──────── EXCERPTED RECORDS ────────

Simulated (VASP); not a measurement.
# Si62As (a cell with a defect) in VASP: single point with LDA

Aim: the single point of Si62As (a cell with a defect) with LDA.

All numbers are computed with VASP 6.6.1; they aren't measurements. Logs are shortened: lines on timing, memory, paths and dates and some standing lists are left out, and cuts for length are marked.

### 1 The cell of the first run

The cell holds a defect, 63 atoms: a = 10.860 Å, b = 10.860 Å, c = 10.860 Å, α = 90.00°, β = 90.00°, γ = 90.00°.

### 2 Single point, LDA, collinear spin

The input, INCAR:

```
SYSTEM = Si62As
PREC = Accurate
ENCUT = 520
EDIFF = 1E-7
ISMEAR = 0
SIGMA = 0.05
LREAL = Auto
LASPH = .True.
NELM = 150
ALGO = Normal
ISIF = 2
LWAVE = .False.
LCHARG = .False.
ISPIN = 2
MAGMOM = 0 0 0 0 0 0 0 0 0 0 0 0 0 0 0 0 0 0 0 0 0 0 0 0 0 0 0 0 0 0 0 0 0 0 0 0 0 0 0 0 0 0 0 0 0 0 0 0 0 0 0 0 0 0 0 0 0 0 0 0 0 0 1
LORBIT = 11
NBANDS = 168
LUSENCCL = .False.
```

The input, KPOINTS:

────────

→ **REQUIREMENT**
Copy the lines above exactly, beginning at the line that has "# Si62As (a" and stopping after the line that has "Aim: the single", and omit the rest.

→ **SOLUTION**
# Si62As (a cell with a defect) in VASP: single point with LDA

Aim: the single point of Si62As (a cell with a defect) with LDA.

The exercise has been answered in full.